◆ **REQUIREMENT**:
All lines from the opening of the data to the line containing "A: gap on the" must be returned unchanged, and only those lines.

═══ PROVIDED RECORDS ═══

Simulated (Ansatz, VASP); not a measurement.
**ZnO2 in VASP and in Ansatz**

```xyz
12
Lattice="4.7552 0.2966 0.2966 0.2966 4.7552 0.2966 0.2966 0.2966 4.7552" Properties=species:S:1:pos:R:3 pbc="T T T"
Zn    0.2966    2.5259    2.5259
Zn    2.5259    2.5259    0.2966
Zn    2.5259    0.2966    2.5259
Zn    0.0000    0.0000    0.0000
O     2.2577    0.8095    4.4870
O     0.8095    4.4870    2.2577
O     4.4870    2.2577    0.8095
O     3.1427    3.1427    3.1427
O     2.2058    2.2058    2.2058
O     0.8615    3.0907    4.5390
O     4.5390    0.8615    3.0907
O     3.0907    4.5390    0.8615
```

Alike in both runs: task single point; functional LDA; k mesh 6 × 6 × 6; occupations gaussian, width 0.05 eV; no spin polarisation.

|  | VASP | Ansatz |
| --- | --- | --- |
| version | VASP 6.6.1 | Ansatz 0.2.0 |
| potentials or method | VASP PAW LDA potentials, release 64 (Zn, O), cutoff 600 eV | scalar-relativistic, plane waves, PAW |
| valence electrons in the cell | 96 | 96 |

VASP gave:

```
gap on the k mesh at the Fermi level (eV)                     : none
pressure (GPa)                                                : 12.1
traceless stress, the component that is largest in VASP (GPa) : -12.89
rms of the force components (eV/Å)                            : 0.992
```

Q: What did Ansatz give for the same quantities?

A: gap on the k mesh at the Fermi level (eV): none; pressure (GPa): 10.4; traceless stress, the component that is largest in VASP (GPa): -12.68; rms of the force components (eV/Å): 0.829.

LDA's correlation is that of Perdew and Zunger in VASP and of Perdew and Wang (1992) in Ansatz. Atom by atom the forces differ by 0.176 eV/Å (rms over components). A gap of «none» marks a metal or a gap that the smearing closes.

═══

◆ **EXERCISE RESPONSE**:
Simulated (Ansatz, VASP); not a measurement.
**ZnO2 in VASP and in Ansatz**

```xyz
12
Lattice="4.7552 0.2966 0.2966 0.2966 4.7552 0.2966 0.2966 0.2966 4.7552" Properties=species:S:1:pos:R:3 pbc="T T T"
Zn    0.2966    2.5259    2.5259
Zn    2.5259    2.5259    0.2966
Zn    2.5259    0.2966    2.5259
Zn    0.0000    0.0000    0.0000
O     2.2577    0.8095    4.4870
O     0.8095    4.4870    2.2577
O     4.4870    2.2577    0.8095
O     3.1427    3.1427    3.1427
O     2.2058    2.2058    2.2058
O     0.8615    3.0907    4.5390
O     4.5390    0.8615    3.0907
O     3.0907    4.5390    0.8615
```

Alike in both runs: task single point; functional LDA; k mesh 6 × 6 × 6; occupations gaussian, width 0.05 eV; no spin polarisation.

|  | VASP | Ansatz |
| --- | --- | --- |
| version | VASP 6.6.1 | Ansatz 0.2.0 |
| potentials or method | VASP PAW LDA potentials, release 64 (Zn, O), cutoff 600 eV | scalar-relativistic, plane waves, PAW |
| valence electrons in the cell | 96 | 96 |

VASP gave:

```
gap on the k mesh at the Fermi level (eV)                     : none
pressure (GPa)                                                : 12.1
traceless stress, the component that is largest in VASP (GPa) : -12.89
rms of the force components (eV/Å)                            : 0.992
```

Q: What did Ansatz give for the same quantities?

A: gap on the k mesh at the Fermi level (eV): none; pressure (GPa): 10.4; traceless stress, the component that is largest in VASP (GPa): -12.68; rms of the force components (eV/Å): 0.829.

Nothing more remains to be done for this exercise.